########################################

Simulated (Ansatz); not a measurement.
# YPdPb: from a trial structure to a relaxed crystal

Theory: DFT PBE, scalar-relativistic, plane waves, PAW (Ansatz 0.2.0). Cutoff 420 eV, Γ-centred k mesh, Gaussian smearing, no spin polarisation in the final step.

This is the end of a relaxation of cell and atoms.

########################################

Copy all the data. Match it exactly.

> _Written solution_:
Simulated (Ansatz); not a measurement.
# YPdPb: from a trial structure to a relaxed crystal

Theory: DFT PBE, scalar-relativistic, plane waves, PAW (Ansatz 0.2.0). Cutoff 420 eV, Γ-centred k mesh, Gaussian smearing, no spin polarisation in the final step.

This is the end of a relaxation of cell and atoms.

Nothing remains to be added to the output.